== == ==

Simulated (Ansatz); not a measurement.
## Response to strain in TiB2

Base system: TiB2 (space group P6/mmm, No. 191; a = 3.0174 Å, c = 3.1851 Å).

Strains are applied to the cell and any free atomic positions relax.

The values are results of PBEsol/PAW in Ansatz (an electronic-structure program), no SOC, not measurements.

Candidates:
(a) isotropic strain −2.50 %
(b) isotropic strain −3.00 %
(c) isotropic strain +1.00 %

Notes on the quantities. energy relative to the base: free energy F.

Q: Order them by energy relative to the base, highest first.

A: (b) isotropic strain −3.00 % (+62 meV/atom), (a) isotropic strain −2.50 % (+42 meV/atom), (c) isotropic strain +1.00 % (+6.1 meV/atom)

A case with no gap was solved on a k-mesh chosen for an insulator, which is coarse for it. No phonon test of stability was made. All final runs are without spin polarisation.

== == ==

WORK TASK:
Give back exactly the lines above starting at the line where "Base system: TiB2" appears and ending at the line where "A: (b) isotropic" appears, both included, with no other lines.

REPLY:
Base system: TiB2 (space group P6/mmm, No. 191; a = 3.0174 Å, c = 3.1851 Å).

Strains are applied to the cell and any free atomic positions relax.

The values are results of PBEsol/PAW in Ansatz (an electronic-structure program), no SOC, not measurements.

Candidates:
(a) isotropic strain −2.50 %
(b) isotropic strain −3.00 %
(c) isotropic strain +1.00 %

Notes on the quantities. energy relative to the base: free energy F.

Q: Order them by energy relative to the base, highest first.

A: (b) isotropic strain −3.00 % (+62 meV/atom), (a) isotropic strain −2.50 % (+42 meV/atom), (c) isotropic strain +1.00 % (+6.1 meV/atom)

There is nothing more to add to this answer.